(Dataset excerpts)
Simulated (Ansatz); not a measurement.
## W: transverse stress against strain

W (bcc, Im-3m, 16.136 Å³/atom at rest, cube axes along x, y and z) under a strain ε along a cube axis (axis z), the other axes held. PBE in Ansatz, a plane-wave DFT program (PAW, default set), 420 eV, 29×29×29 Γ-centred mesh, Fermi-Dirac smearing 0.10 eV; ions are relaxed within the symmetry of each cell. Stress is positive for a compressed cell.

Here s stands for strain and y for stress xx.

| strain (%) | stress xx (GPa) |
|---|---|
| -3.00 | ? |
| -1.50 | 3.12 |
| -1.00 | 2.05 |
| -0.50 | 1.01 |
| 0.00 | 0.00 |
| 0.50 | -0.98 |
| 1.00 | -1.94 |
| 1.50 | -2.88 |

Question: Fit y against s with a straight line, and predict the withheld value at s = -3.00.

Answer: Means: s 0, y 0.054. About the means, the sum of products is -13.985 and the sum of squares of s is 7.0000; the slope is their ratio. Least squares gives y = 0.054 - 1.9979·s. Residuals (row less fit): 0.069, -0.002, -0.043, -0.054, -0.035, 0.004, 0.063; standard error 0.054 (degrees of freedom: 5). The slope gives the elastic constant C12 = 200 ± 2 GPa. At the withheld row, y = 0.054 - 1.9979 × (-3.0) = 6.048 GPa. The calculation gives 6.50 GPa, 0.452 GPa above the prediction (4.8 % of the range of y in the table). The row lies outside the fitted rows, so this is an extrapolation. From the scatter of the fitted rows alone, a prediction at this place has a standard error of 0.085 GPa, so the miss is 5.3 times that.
(End Dataset excerpts)

▸ Work task
Print only the lines from the top of the data above down to the line holding "Question: Fit y", inclusive.

▸ Answer space
Simulated (Ansatz); not a measurement.
## W: transverse stress against strain

W (bcc, Im-3m, 16.136 Å³/atom at rest, cube axes along x, y and z) under a strain ε along a cube axis (axis z), the other axes held. PBE in Ansatz, a plane-wave DFT program (PAW, default set), 420 eV, 29×29×29 Γ-centred mesh, Fermi-Dirac smearing 0.10 eV; ions are relaxed within the symmetry of each cell. Stress is positive for a compressed cell.

Here s stands for strain and y for stress xx.

| strain (%) | stress xx (GPa) |
|---|---|
| -3.00 | ? |
| -1.50 | 3.12 |
| -1.00 | 2.05 |
| -0.50 | 1.01 |
| 0.00 | 0.00 |
| 0.50 | -0.98 |
| 1.00 | -1.94 |
| 1.50 | -2.88 |

Question: Fit y against s with a straight line, and predict the withheld value at s = -3.00.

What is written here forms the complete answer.